**Exercise data:**
────

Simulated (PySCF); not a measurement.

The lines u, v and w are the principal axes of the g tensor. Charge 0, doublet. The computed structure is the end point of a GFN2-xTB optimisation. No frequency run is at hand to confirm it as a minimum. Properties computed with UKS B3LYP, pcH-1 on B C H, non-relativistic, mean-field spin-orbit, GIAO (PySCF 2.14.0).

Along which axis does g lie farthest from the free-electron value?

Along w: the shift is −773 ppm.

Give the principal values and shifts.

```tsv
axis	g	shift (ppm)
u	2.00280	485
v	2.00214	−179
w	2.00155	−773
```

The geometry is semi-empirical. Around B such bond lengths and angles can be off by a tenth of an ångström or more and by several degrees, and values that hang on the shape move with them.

────

Between the first line of the entries above and the line with "The lines u, v", both included, copy every line exactly and nothing outside that range.

Simulated (PySCF); not a measurement.

The lines u, v and w are the principal axes of the g tensor. Charge 0, doublet. The computed structure is the end point of a GFN2-xTB optimisation. No frequency run is at hand to confirm it as a minimum. Properties computed with UKS B3LYP, pcH-1 on B C H, non-relativistic, mean-field spin-orbit, GIAO (PySCF 2.14.0).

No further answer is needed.